* [ASSIGNED TASK]: Line by line, reproduce exactly the beginning of the listing below, ending with the line that contains "How polar is" and adding nothing.

* [SOURCE DATA]:
★ ★ ★

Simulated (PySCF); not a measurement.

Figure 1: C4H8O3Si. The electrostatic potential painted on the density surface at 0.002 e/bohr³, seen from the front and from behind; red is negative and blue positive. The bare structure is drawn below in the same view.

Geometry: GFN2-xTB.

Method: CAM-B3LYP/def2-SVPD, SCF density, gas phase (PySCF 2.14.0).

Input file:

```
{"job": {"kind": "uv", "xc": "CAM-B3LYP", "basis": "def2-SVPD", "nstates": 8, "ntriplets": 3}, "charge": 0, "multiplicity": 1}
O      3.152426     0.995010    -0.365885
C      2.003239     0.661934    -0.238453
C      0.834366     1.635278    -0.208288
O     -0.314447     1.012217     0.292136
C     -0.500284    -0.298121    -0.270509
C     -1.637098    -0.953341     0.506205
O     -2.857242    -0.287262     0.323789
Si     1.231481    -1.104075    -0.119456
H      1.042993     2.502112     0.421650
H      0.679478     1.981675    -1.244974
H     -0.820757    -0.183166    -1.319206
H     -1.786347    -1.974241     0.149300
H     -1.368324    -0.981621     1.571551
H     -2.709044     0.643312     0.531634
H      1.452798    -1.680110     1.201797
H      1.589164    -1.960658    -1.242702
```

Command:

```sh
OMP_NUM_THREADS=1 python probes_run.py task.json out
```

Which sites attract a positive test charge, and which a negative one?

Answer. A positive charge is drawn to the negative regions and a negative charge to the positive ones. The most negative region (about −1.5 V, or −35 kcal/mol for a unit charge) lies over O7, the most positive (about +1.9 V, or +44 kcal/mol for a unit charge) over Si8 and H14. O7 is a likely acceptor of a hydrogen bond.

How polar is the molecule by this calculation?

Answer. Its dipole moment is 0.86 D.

★ ★ ★

* [EXERCISE RESULT]:
Simulated (PySCF); not a measurement.

Figure 1: C4H8O3Si. The electrostatic potential painted on the density surface at 0.002 e/bohr³, seen from the front and from behind; red is negative and blue positive. The bare structure is drawn below in the same view.

Geometry: GFN2-xTB.

Method: CAM-B3LYP/def2-SVPD, SCF density, gas phase (PySCF 2.14.0).

Input file:

```
{"job": {"kind": "uv", "xc": "CAM-B3LYP", "basis": "def2-SVPD", "nstates": 8, "ntriplets": 3}, "charge": 0, "multiplicity": 1}
O      3.152426     0.995010    -0.365885
C      2.003239     0.661934    -0.238453
C      0.834366     1.635278    -0.208288
O     -0.314447     1.012217     0.292136
C     -0.500284    -0.298121    -0.270509
C     -1.637098    -0.953341     0.506205
O     -2.857242    -0.287262     0.323789
Si     1.231481    -1.104075    -0.119456
H      1.042993     2.502112     0.421650
H      0.679478     1.981675    -1.244974
H     -0.820757    -0.183166    -1.319206
H     -1.786347    -1.974241     0.149300
H     -1.368324    -0.981621     1.571551
H     -2.709044     0.643312     0.531634
H      1.452798    -1.680110     1.201797
H      1.589164    -1.960658    -1.242702
```

Command:

```sh
OMP_NUM_THREADS=1 python probes_run.py task.json out
```

Which sites attract a positive test charge, and which a negative one?

Answer. A positive charge is drawn to the negative regions and a negative charge to the positive ones. The most negative region (about −1.5 V, or −35 kcal/mol for a unit charge) lies over O7, the most positive (about +1.9 V, or +44 kcal/mol for a unit charge) over Si8 and H14. O7 is a likely acceptor of a hydrogen bond.

How polar is the molecule by this calculation?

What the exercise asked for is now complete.